- - -

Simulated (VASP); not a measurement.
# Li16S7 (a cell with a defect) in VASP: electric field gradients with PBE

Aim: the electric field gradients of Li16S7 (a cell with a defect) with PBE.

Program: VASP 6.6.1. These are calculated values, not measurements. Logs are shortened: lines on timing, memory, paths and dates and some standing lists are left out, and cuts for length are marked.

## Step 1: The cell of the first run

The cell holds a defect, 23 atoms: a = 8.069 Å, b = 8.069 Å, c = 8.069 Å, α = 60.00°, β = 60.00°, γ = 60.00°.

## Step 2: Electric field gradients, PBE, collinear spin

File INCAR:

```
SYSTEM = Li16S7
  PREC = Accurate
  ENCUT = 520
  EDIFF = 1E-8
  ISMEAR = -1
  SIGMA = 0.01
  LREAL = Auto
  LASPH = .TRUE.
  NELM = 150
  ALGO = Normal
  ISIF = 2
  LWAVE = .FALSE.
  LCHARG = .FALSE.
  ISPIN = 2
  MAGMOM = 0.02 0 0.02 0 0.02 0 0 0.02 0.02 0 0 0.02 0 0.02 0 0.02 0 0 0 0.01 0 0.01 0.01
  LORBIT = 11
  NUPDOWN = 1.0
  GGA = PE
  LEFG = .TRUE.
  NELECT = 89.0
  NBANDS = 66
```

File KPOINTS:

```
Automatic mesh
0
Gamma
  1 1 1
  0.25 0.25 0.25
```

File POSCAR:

- - -

◆ Work task ◆
Return the listing in full, matching each word exactly.

◆ Solution ◆
Simulated (VASP); not a measurement.
# Li16S7 (a cell with a defect) in VASP: electric field gradients with PBE

Aim: the electric field gradients of Li16S7 (a cell with a defect) with PBE.

Program: VASP 6.6.1. These are calculated values, not measurements. Logs are shortened: lines on timing, memory, paths and dates and some standing lists are left out, and cuts for length are marked.

## Step 1: The cell of the first run

The cell holds a defect, 23 atoms: a = 8.069 Å, b = 8.069 Å, c = 8.069 Å, α = 60.00°, β = 60.00°, γ = 60.00°.

## Step 2: Electric field gradients, PBE, collinear spin

File INCAR:

```
SYSTEM = Li16S7
  PREC = Accurate
  ENCUT = 520
  EDIFF = 1E-8
  ISMEAR = -1
  SIGMA = 0.01
  LREAL = Auto
  LASPH = .TRUE.
  NELM = 150
  ALGO = Normal
  ISIF = 2
  LWAVE = .FALSE.
  LCHARG = .FALSE.
  ISPIN = 2
  MAGMOM = 0.02 0 0.02 0 0.02 0 0 0.02 0.02 0 0 0.02 0 0.02 0 0.02 0 0 0 0.01 0 0.01 0.01
  LORBIT = 11
  NUPDOWN = 1.0
  GGA = PE
  LEFG = .TRUE.
  NELECT = 89.0
  NBANDS = 66
```

File KPOINTS:

```
Automatic mesh
0
Gamma
  1 1 1
  0.25 0.25 0.25
```

File POSCAR:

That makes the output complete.